(Stored data Opens)

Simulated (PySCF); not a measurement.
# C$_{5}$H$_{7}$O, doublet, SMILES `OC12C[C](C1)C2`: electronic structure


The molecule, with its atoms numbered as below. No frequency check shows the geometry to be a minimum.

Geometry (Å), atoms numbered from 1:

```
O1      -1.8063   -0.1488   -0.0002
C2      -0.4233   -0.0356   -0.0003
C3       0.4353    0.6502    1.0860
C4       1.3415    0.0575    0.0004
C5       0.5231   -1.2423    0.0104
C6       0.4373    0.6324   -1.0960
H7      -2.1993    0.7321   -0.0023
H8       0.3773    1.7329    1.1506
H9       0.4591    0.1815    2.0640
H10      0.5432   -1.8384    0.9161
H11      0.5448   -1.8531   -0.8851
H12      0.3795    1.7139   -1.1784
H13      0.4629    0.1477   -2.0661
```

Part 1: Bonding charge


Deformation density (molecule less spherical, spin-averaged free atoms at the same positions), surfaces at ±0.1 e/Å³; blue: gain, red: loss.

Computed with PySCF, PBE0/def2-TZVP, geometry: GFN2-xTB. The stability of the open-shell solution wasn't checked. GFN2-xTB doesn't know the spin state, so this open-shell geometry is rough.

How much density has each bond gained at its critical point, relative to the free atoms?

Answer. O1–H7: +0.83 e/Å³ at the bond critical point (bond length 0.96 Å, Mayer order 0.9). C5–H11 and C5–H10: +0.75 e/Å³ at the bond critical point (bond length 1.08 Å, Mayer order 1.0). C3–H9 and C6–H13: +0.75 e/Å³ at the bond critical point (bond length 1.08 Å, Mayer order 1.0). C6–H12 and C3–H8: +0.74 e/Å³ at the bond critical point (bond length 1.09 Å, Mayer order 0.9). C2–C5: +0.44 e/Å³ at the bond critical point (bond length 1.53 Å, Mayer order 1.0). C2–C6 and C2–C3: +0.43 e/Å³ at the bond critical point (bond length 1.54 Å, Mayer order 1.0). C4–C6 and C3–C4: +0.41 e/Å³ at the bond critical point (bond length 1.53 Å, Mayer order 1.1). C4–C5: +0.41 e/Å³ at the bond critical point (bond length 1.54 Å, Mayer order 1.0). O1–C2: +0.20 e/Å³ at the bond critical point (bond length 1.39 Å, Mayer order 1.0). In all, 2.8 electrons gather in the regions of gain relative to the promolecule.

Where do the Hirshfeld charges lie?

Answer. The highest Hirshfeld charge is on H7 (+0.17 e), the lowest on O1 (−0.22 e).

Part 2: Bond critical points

(Stored data Closes)

> _Activity_: Each line from the top of the material above through the line containing "Computed with PySCF, PBE0/def2-TZVP, geometry: GFN2-xTB." must be output exactly, and no other line.

> _Solution_:
Simulated (PySCF); not a measurement.
# C$_{5}$H$_{7}$O, doublet, SMILES `OC12C[C](C1)C2`: electronic structure


The molecule, with its atoms numbered as below. No frequency check shows the geometry to be a minimum.

Geometry (Å), atoms numbered from 1:

```
O1      -1.8063   -0.1488   -0.0002
C2      -0.4233   -0.0356   -0.0003
C3       0.4353    0.6502    1.0860
C4       1.3415    0.0575    0.0004
C5       0.5231   -1.2423    0.0104
C6       0.4373    0.6324   -1.0960
H7      -2.1993    0.7321   -0.0023
H8       0.3773    1.7329    1.1506
H9       0.4591    0.1815    2.0640
H10      0.5432   -1.8384    0.9161
H11      0.5448   -1.8531   -0.8851
H12      0.3795    1.7139   -1.1784
H13      0.4629    0.1477   -2.0661
```

Part 1: Bonding charge


Deformation density (molecule less spherical, spin-averaged free atoms at the same positions), surfaces at ±0.1 e/Å³; blue: gain, red: loss.

Computed with PySCF, PBE0/def2-TZVP, geometry: GFN2-xTB. The stability of the open-shell solution wasn't checked. GFN2-xTB doesn't know the spin state, so this open-shell geometry is rough.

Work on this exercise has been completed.